**Requirement**
Beginning with the opening line, restate the following material exactly, up through the line that contains "- carbonyl sulfide, volumetric".

**Data to examine**
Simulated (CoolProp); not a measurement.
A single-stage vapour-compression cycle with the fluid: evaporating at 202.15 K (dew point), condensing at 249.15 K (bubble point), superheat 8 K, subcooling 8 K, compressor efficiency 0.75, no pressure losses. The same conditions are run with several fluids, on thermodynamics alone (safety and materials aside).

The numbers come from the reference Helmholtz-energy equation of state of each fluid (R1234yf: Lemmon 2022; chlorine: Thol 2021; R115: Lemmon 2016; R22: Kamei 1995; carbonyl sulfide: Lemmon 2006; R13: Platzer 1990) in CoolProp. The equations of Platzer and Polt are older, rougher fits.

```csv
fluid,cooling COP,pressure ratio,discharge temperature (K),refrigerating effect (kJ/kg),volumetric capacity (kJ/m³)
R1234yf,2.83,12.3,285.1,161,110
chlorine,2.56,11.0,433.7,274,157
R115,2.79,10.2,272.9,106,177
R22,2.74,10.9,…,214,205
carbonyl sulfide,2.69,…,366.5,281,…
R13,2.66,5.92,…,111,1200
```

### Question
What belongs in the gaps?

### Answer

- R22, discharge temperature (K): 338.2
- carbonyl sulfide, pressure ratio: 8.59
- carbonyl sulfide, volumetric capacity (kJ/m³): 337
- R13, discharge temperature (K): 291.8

**Written reply**
Simulated (CoolProp); not a measurement.
A single-stage vapour-compression cycle with the fluid: evaporating at 202.15 K (dew point), condensing at 249.15 K (bubble point), superheat 8 K, subcooling 8 K, compressor efficiency 0.75, no pressure losses. The same conditions are run with several fluids, on thermodynamics alone (safety and materials aside).

The numbers come from the reference Helmholtz-energy equation of state of each fluid (R1234yf: Lemmon 2022; chlorine: Thol 2021; R115: Lemmon 2016; R22: Kamei 1995; carbonyl sulfide: Lemmon 2006; R13: Platzer 1990) in CoolProp. The equations of Platzer and Polt are older, rougher fits.

```csv
fluid,cooling COP,pressure ratio,discharge temperature (K),refrigerating effect (kJ/kg),volumetric capacity (kJ/m³)
R1234yf,2.83,12.3,285.1,161,110
chlorine,2.56,11.0,433.7,274,157
R115,2.79,10.2,272.9,106,177
R22,2.74,10.9,…,214,205
carbonyl sulfide,2.69,…,366.5,281,…
R13,2.66,5.92,…,111,1200
```

### Question
What belongs in the gaps?

### Answer

- R22, discharge temperature (K): 338.2
- carbonyl sulfide, pressure ratio: 8.59
- carbonyl sulfide, volumetric capacity (kJ/m³): 337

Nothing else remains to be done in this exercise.